- - - - - - -

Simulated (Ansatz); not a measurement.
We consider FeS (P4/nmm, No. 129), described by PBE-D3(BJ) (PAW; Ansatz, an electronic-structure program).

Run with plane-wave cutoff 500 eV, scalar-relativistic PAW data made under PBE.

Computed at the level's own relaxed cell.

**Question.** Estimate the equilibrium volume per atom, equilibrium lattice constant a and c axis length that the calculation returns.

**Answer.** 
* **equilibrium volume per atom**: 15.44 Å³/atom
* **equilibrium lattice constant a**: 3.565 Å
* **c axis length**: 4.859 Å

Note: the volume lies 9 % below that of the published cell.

- - - - - - -

:: Work request ::
Copy out the listing above, line by line and exactly, from its first line to the line holding "Run with plane-wave", inclusive.

:: Your solution ::
Simulated (Ansatz); not a measurement.
We consider FeS (P4/nmm, No. 129), described by PBE-D3(BJ) (PAW; Ansatz, an electronic-structure program).

Run with plane-wave cutoff 500 eV, scalar-relativistic PAW data made under PBE.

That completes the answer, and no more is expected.